**RECORD EXCERPTS**
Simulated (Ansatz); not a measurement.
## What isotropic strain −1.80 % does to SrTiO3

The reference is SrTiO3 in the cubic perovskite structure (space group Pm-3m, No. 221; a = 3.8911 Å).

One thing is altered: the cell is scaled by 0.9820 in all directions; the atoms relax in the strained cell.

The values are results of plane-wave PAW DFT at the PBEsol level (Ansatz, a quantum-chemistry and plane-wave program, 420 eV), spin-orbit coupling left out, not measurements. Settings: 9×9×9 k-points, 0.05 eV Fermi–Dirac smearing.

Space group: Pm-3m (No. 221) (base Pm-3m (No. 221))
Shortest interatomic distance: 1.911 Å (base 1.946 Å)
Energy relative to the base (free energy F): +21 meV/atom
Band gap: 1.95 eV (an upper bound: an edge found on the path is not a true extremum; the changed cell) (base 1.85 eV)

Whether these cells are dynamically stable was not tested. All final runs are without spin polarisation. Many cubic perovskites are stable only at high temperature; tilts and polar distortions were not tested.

**REQUIREMENT**
All lines from the opening of the material through the line that contains "Shortest interatomic distance: 1.911" are to be printed exactly, with no others.

**ANSWER SPACE**
Simulated (Ansatz); not a measurement.
## What isotropic strain −1.80 % does to SrTiO3

The reference is SrTiO3 in the cubic perovskite structure (space group Pm-3m, No. 221; a = 3.8911 Å).

One thing is altered: the cell is scaled by 0.9820 in all directions; the atoms relax in the strained cell.

The values are results of plane-wave PAW DFT at the PBEsol level (Ansatz, a quantum-chemistry and plane-wave program, 420 eV), spin-orbit coupling left out, not measurements. Settings: 9×9×9 k-points, 0.05 eV Fermi–Dirac smearing.

Space group: Pm-3m (No. 221) (base Pm-3m (No. 221))
Shortest interatomic distance: 1.911 Å (base 1.946 Å)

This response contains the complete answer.